+++ Dataset records

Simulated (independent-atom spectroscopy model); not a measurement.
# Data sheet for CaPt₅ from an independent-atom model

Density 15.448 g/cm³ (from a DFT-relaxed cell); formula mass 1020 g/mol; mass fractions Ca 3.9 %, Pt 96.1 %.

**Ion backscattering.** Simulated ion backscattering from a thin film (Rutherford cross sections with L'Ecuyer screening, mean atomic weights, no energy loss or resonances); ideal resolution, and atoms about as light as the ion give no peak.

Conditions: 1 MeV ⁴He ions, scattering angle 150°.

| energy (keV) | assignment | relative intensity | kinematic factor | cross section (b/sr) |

++++++

Exercise: Each entry above needs to be output exactly as written.

Answer section:
Simulated (independent-atom spectroscopy model); not a measurement.
# Data sheet for CaPt₅ from an independent-atom model

Density 15.448 g/cm³ (from a DFT-relaxed cell); formula mass 1020 g/mol; mass fractions Ca 3.9 %, Pt 96.1 %.

**Ion backscattering.** Simulated ion backscattering from a thin film (Rutherford cross sections with L'Ecuyer screening, mean atomic weights, no energy loss or resonances); ideal resolution, and atoms about as light as the ion give no peak.

Conditions: 1 MeV ⁴He ions, scattering angle 150°.

| energy (keV) | assignment | relative intensity | kinematic factor | cross section (b/sr) |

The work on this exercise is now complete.